##### Extracted material

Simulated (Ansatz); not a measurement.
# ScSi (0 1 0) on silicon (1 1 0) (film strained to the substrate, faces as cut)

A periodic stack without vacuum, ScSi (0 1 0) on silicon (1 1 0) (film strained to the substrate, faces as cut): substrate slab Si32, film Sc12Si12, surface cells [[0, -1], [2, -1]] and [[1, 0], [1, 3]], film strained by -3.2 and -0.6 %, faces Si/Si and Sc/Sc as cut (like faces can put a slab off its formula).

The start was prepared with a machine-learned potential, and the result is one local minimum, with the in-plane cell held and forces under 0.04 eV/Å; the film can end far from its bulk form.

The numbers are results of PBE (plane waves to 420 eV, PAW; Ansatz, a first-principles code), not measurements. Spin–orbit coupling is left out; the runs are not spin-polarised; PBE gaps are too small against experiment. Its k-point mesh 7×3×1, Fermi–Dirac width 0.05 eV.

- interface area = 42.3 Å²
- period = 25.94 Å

##########

• **Requirement**: Would you restate exactly the lines of the material above, from its opening line through the line with "A periodic stack", and output only those?

• **Written reply**:
Simulated (Ansatz); not a measurement.
# ScSi (0 1 0) on silicon (1 1 0) (film strained to the substrate, faces as cut)

A periodic stack without vacuum, ScSi (0 1 0) on silicon (1 1 0) (film strained to the substrate, faces as cut): substrate slab Si32, film Sc12Si12, surface cells [[0, -1], [2, -1]] and [[1, 0], [1, 3]], film strained by -3.2 and -0.6 %, faces Si/Si and Sc/Sc as cut (like faces can put a slab off its formula).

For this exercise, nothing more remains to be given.